Work request
A line containing "# Hf2C2O6, a" appears in the material below. Return exactly every line from the first through that one, and only those.

Start of Block
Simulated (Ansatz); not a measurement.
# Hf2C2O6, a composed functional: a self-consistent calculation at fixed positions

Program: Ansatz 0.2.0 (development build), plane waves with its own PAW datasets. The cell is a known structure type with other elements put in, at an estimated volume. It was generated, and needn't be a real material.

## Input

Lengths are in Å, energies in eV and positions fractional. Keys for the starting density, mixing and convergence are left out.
End of Block

Answer area
Simulated (Ansatz); not a measurement.
# Hf2C2O6, a composed functional: a self-consistent calculation at fixed positions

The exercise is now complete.